Action item:
For this exercise, return exactly the lines of the material below that begin at the one with "Consider these faces" and stop after the one with "Put the candidates".

Raw data:
------------------------

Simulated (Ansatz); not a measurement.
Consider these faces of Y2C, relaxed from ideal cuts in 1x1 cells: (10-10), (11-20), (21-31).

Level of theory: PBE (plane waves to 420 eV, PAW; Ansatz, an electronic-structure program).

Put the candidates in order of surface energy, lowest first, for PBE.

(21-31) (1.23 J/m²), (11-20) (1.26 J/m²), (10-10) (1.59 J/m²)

------------------------

Exercise output:
Consider these faces of Y2C, relaxed from ideal cuts in 1x1 cells: (10-10), (11-20), (21-31).

Level of theory: PBE (plane waves to 420 eV, PAW; Ansatz, an electronic-structure program).

Put the candidates in order of surface energy, lowest first, for PBE.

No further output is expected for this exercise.